(Extracted information begins)
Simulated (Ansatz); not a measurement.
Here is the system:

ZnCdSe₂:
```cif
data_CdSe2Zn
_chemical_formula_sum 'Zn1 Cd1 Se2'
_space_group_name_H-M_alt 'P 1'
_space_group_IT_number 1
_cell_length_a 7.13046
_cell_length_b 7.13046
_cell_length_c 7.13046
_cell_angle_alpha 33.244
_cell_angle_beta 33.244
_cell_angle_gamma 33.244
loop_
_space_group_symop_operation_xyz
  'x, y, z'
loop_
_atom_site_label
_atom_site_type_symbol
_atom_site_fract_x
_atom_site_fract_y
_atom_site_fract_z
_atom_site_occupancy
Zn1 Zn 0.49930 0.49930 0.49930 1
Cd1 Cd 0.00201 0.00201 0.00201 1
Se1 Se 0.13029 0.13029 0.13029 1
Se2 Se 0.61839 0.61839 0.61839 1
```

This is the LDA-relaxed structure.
(Extracted information ends)

Work order: Repeat the data above exactly.

Written solution:
Simulated (Ansatz); not a measurement.
Here is the system:

ZnCdSe₂:
```cif
data_CdSe2Zn
_chemical_formula_sum 'Zn1 Cd1 Se2'
_space_group_name_H-M_alt 'P 1'
_space_group_IT_number 1
_cell_length_a 7.13046
_cell_length_b 7.13046
_cell_length_c 7.13046
_cell_angle_alpha 33.244
_cell_angle_beta 33.244
_cell_angle_gamma 33.244
loop_
_space_group_symop_operation_xyz
  'x, y, z'
loop_
_atom_site_label
_atom_site_type_symbol
_atom_site_fract_x
_atom_site_fract_y
_atom_site_fract_z
_atom_site_occupancy
Zn1 Zn 0.49930 0.49930 0.49930 1
Cd1 Cd 0.00201 0.00201 0.00201 1
Se1 Se 0.13029 0.13029 0.13029 1
Se2 Se 0.61839 0.61839 0.61839 1
```

This is the LDA-relaxed structure.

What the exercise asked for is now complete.